• _Work request_: Copy the lines of the entries exactly, from the opening one to the one holding "System of this", and leave out everything after.

§ §
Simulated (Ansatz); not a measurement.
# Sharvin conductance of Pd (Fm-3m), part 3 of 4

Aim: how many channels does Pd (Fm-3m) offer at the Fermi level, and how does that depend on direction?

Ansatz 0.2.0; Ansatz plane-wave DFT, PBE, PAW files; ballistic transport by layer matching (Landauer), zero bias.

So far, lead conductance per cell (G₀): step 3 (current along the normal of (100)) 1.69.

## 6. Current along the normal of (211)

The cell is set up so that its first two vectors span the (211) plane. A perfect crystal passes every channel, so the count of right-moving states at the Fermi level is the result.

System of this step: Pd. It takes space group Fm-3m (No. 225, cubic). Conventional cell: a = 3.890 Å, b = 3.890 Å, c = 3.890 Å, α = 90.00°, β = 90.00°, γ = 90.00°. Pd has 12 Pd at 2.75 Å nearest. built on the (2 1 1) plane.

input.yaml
§ §

• _Solution_:
Simulated (Ansatz); not a measurement.
# Sharvin conductance of Pd (Fm-3m), part 3 of 4

Aim: how many channels does Pd (Fm-3m) offer at the Fermi level, and how does that depend on direction?

Ansatz 0.2.0; Ansatz plane-wave DFT, PBE, PAW files; ballistic transport by layer matching (Landauer), zero bias.

So far, lead conductance per cell (G₀): step 3 (current along the normal of (100)) 1.69.

## 6. Current along the normal of (211)

The cell is set up so that its first two vectors span the (211) plane. A perfect crystal passes every channel, so the count of right-moving states at the Fermi level is the result.

System of this step: Pd. It takes space group Fm-3m (No. 225, cubic). Conventional cell: a = 3.890 Å, b = 3.890 Å, c = 3.890 Å, α = 90.00°, β = 90.00°, γ = 90.00°. Pd has 12 Pd at 2.75 Å nearest. built on the (2 1 1) plane.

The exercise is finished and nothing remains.